■ Action item
Starting at the top of the listing below, copy each line exactly, stopping after the line that contains "## Step 1: The starting structure".

■ Provided information
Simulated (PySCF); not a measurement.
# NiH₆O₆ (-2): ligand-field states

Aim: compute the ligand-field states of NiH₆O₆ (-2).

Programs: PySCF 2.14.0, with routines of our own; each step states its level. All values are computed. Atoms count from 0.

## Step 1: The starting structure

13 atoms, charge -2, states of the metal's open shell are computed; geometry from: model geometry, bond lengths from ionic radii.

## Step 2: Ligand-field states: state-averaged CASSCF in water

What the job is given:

■ Answer area
Simulated (PySCF); not a measurement.
# NiH₆O₆ (-2): ligand-field states

Aim: compute the ligand-field states of NiH₆O₆ (-2).

Programs: PySCF 2.14.0, with routines of our own; each step states its level. All values are computed. Atoms count from 0.

## Step 1: The starting structure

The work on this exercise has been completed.